*Work order*:
Copy out the data line by line exactly, from its start to the line bearing "The calculation finished", inclusive.

*Data to examine*:
-.-.-

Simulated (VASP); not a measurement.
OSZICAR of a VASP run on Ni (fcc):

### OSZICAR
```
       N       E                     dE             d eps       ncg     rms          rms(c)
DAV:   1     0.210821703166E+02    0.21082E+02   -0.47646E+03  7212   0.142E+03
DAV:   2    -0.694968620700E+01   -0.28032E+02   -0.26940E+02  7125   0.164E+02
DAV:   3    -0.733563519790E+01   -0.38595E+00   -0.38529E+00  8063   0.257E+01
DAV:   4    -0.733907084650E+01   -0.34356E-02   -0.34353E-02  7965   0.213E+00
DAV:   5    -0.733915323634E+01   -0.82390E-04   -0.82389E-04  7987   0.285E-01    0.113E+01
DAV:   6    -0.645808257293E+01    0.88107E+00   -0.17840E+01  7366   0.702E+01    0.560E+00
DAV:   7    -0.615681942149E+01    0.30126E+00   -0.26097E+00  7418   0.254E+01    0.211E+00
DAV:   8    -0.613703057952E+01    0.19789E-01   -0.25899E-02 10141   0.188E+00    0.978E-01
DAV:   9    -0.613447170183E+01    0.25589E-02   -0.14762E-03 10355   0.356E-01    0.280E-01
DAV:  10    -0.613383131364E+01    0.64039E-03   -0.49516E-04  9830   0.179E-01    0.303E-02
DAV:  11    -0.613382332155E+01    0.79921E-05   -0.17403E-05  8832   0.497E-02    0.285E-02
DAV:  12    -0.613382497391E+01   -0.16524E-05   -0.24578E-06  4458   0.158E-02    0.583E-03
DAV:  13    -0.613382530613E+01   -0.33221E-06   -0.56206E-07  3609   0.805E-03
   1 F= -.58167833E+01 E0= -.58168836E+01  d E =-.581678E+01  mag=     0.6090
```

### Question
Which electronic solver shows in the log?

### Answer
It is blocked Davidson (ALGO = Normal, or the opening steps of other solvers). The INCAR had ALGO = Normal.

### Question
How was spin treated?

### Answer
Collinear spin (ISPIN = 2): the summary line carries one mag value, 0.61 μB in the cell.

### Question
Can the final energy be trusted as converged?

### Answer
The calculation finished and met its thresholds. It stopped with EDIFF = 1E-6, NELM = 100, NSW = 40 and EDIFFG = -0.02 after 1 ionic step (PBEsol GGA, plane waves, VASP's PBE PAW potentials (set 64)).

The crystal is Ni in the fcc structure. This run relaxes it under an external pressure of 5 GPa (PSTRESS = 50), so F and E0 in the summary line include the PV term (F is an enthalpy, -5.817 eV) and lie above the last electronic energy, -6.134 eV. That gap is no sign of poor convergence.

-.-.-

*Reply*:
Simulated (VASP); not a measurement.
OSZICAR of a VASP run on Ni (fcc):

### OSZICAR
```
       N       E                     dE             d eps       ncg     rms          rms(c)
DAV:   1     0.210821703166E+02    0.21082E+02   -0.47646E+03  7212   0.142E+03
DAV:   2    -0.694968620700E+01   -0.28032E+02   -0.26940E+02  7125   0.164E+02
DAV:   3    -0.733563519790E+01   -0.38595E+00   -0.38529E+00  8063   0.257E+01
DAV:   4    -0.733907084650E+01   -0.34356E-02   -0.34353E-02  7965   0.213E+00
DAV:   5    -0.733915323634E+01   -0.82390E-04   -0.82389E-04  7987   0.285E-01    0.113E+01
DAV:   6    -0.645808257293E+01    0.88107E+00   -0.17840E+01  7366   0.702E+01    0.560E+00
DAV:   7    -0.615681942149E+01    0.30126E+00   -0.26097E+00  7418   0.254E+01    0.211E+00
DAV:   8    -0.613703057952E+01    0.19789E-01   -0.25899E-02 10141   0.188E+00    0.978E-01
DAV:   9    -0.613447170183E+01    0.25589E-02   -0.14762E-03 10355   0.356E-01    0.280E-01
DAV:  10    -0.613383131364E+01    0.64039E-03   -0.49516E-04  9830   0.179E-01    0.303E-02
DAV:  11    -0.613382332155E+01    0.79921E-05   -0.17403E-05  8832   0.497E-02    0.285E-02
DAV:  12    -0.613382497391E+01   -0.16524E-05   -0.24578E-06  4458   0.158E-02    0.583E-03
DAV:  13    -0.613382530613E+01   -0.33221E-06   -0.56206E-07  3609   0.805E-03
   1 F= -.58167833E+01 E0= -.58168836E+01  d E =-.581678E+01  mag=     0.6090
```

### Question
Which electronic solver shows in the log?

### Answer
It is blocked Davidson (ALGO = Normal, or the opening steps of other solvers). The INCAR had ALGO = Normal.

### Question
How was spin treated?

### Answer
Collinear spin (ISPIN = 2): the summary line carries one mag value, 0.61 μB in the cell.

### Question
Can the final energy be trusted as converged?

### Answer
The calculation finished and met its thresholds. It stopped with EDIFF = 1E-6, NELM = 100, NSW = 40 and EDIFFG = -0.02 after 1 ionic step (PBEsol GGA, plane waves, VASP's PBE PAW potentials (set 64)).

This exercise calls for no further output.